## WORK TASK
The answer is to be an exact copy of the lines below running from the line with "(eV) | 0.78 |" down to the line with "Question: Estimate VASP's values.", both ends included, and nothing more.

## DATA RECORDS
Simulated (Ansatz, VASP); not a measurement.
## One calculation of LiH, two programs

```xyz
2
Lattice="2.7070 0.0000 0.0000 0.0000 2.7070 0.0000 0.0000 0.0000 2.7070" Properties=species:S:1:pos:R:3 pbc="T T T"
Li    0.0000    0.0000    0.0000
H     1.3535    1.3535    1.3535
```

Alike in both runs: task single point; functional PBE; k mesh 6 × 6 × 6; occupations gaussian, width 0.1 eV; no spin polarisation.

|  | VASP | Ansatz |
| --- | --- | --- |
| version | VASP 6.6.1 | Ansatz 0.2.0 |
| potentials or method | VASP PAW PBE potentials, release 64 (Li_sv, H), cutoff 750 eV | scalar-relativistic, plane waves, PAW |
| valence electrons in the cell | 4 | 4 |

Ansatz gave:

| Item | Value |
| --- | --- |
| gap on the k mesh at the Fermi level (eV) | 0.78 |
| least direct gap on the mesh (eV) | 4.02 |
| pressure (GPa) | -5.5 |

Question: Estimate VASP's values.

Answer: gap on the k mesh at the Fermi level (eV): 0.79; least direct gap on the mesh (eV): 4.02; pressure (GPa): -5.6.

## TASK OUTPUT
| gap on the k mesh at the Fermi level (eV) | 0.78 |
| least direct gap on the mesh (eV) | 4.02 |
| pressure (GPa) | -5.5 |

Question: Estimate VASP's values.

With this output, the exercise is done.